## Provided records
◆ ◆ ◆ ◆
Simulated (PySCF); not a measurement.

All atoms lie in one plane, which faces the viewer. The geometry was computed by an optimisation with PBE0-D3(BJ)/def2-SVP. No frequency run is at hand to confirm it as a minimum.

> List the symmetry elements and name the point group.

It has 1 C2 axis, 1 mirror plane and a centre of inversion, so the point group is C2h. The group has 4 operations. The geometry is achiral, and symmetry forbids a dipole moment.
◆ ◆ ◆ ◆

An exact repetition of all the entries is required.

Simulated (PySCF); not a measurement.

All atoms lie in one plane, which faces the viewer. The geometry was computed by an optimisation with PBE0-D3(BJ)/def2-SVP. No frequency run is at hand to confirm it as a minimum.

> List the symmetry elements and name the point group.

It has 1 C2 axis, 1 mirror plane and a centre of inversion, so the point group is C2h. The group has 4 operations. The geometry is achiral, and symmetry forbids a dipole moment.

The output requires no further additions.